▽
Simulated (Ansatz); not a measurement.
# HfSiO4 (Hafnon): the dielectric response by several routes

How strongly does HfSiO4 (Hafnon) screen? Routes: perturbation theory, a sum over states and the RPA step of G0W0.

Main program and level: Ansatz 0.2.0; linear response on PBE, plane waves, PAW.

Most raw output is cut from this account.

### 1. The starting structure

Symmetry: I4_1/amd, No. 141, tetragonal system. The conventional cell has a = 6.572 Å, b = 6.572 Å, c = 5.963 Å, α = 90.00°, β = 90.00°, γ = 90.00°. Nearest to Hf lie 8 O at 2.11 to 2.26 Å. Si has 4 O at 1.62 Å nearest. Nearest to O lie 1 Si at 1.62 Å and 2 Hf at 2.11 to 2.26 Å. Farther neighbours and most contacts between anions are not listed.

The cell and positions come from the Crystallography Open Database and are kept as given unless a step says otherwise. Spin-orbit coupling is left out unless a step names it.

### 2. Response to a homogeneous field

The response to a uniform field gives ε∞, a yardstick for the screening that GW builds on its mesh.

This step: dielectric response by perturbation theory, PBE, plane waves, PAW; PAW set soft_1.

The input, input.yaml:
△

→ WORK ITEM:
Everything from the line with "The response to" through the line with "This step: dielectric" should be written out exactly as it appears above, end lines included, and nothing outside that range.

→ REPLY:
The response to a uniform field gives ε∞, a yardstick for the screening that GW builds on its mesh.

This step: dielectric response by perturbation theory, PBE, plane waves, PAW; PAW set soft_1.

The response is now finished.